> **Supplied records**:
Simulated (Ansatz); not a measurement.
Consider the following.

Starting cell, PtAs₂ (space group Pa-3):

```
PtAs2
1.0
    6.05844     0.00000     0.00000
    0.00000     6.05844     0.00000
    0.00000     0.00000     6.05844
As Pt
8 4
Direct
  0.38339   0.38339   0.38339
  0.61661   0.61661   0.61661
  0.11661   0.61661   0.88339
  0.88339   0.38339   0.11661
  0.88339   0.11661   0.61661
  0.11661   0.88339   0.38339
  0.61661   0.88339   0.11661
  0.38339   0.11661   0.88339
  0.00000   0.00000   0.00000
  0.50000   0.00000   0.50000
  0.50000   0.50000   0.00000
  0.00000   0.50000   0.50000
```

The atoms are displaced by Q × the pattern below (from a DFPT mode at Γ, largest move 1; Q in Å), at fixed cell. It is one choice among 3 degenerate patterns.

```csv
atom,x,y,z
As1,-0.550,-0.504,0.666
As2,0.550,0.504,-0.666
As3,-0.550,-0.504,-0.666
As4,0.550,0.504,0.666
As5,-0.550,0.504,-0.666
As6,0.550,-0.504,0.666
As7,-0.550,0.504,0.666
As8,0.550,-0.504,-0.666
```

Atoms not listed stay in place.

> **Work instruction**: When you answer, output each line of the data exactly as given, from its first line up to and including the one with "The atoms are".

> **Written solution**:
Simulated (Ansatz); not a measurement.
Consider the following.

Starting cell, PtAs₂ (space group Pa-3):

```
PtAs2
1.0
    6.05844     0.00000     0.00000
    0.00000     6.05844     0.00000
    0.00000     0.00000     6.05844
As Pt
8 4
Direct
  0.38339   0.38339   0.38339
  0.61661   0.61661   0.61661
  0.11661   0.61661   0.88339
  0.88339   0.38339   0.11661
  0.88339   0.11661   0.61661
  0.11661   0.88339   0.38339
  0.61661   0.88339   0.11661
  0.38339   0.11661   0.88339
  0.00000   0.00000   0.00000
  0.50000   0.00000   0.50000
  0.50000   0.50000   0.00000
  0.00000   0.50000   0.50000
```

The atoms are displaced by Q × the pattern below (from a DFPT mode at Γ, largest move 1; Q in Å), at fixed cell. It is one choice among 3 degenerate patterns.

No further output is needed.